■ WORK INSTRUCTION
Repeat exactly the lines from the start of the records below through the line that contains "We look at a", including both.

■ STORED DATA
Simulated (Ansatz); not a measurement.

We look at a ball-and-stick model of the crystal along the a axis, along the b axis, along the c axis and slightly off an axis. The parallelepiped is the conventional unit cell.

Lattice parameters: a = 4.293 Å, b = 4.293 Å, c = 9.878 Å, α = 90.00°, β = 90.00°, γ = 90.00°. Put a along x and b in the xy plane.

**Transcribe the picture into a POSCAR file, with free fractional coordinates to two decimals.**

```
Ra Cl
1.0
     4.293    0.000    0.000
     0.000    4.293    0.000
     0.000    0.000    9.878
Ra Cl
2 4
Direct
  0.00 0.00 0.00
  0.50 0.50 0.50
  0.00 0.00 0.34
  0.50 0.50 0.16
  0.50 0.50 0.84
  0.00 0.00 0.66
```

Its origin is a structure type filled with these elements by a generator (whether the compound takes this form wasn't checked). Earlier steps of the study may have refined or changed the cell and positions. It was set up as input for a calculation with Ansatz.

■ TASK ANSWER
Simulated (Ansatz); not a measurement.

We look at a ball-and-stick model of the crystal along the a axis, along the b axis, along the c axis and slightly off an axis. The parallelepiped is the conventional unit cell.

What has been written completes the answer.